╭──

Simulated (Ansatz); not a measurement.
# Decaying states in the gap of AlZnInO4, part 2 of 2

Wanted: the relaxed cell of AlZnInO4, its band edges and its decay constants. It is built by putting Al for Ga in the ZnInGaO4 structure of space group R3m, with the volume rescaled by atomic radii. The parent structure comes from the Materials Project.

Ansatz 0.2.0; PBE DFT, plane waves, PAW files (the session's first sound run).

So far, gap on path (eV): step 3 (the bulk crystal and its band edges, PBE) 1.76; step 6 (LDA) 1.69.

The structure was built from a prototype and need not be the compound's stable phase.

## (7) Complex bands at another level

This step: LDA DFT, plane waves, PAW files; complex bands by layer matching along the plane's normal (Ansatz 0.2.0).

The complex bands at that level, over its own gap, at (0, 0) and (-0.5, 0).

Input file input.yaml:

╰──

### WORK ORDER
From the opening line of the data above, please print each line as written up to and including the line that contains "# Decaying states", and nothing more.

### ANSWER BOX
Simulated (Ansatz); not a measurement.
# Decaying states in the gap of AlZnInO4, part 2 of 2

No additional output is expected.